Starting with the first line, output the data exactly through to the end.

BEGIN

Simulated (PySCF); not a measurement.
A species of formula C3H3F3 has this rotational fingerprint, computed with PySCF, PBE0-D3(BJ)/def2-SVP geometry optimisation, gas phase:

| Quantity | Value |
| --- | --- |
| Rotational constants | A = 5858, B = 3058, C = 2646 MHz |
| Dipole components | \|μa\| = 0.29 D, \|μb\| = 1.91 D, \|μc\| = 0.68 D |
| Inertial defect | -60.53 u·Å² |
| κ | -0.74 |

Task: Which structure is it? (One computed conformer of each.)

END

Solution:
Simulated (PySCF); not a measurement.
A species of formula C3H3F3 has this rotational fingerprint, computed with PySCF, PBE0-D3(BJ)/def2-SVP geometry optimisation, gas phase:

| Quantity | Value |
| --- | --- |
| Rotational constants | A = 5858, B = 3058, C = 2646 MHz |
| Dipole components | \|μa\| = 0.29 D, \|μb\| = 1.91 D, \|μc\| = 0.68 D |
| Inertial defect | -60.53 u·Å² |
| κ | -0.74 |

Task: Which structure is it? (One computed conformer of each.)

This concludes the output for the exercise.